_Required action_
Exactly the lines from the opening of the data through the line containing "This script makes" should be reproduced, please, with nothing added.

_Information supplied_
============================================================
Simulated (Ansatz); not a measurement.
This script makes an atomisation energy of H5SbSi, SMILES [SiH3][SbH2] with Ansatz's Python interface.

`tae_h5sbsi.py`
============================================================

_Exercise response_
Simulated (Ansatz); not a measurement.
This script makes an atomisation energy of H5SbSi, SMILES [SiH3][SbH2] with Ansatz's Python interface.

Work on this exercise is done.